------------------------------

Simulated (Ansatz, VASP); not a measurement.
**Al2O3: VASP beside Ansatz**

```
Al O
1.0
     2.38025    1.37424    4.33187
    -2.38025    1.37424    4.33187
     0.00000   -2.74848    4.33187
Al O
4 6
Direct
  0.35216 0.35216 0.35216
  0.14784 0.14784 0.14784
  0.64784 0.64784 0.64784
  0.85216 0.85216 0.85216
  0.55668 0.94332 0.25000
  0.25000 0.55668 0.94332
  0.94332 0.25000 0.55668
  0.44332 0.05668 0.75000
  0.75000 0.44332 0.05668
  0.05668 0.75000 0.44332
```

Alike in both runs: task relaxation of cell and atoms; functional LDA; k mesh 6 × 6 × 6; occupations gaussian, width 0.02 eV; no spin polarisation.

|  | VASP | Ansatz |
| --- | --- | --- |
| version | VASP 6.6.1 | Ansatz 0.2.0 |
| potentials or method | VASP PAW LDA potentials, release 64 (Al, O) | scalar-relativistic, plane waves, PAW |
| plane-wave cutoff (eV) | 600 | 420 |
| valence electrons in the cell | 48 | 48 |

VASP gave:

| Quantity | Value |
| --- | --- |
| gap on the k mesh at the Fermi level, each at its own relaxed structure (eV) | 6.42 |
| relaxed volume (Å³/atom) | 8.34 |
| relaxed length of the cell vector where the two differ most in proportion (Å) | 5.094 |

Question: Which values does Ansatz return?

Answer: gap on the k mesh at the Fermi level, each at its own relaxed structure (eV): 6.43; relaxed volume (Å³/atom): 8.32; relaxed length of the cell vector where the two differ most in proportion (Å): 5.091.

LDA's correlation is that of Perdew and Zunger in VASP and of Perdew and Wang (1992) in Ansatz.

------------------------------

Work request: Nothing outside this range should appear: the lines from the start of the listing through the line with "VASP | Ansatz |", each reproduced exactly, both ends included.

Answer box:
Simulated (Ansatz, VASP); not a measurement.
**Al2O3: VASP beside Ansatz**

```
Al O
1.0
     2.38025    1.37424    4.33187
    -2.38025    1.37424    4.33187
     0.00000   -2.74848    4.33187
Al O
4 6
Direct
  0.35216 0.35216 0.35216
  0.14784 0.14784 0.14784
  0.64784 0.64784 0.64784
  0.85216 0.85216 0.85216
  0.55668 0.94332 0.25000
  0.25000 0.55668 0.94332
  0.94332 0.25000 0.55668
  0.44332 0.05668 0.75000
  0.75000 0.44332 0.05668
  0.05668 0.75000 0.44332
```

Alike in both runs: task relaxation of cell and atoms; functional LDA; k mesh 6 × 6 × 6; occupations gaussian, width 0.02 eV; no spin polarisation.

|  | VASP | Ansatz |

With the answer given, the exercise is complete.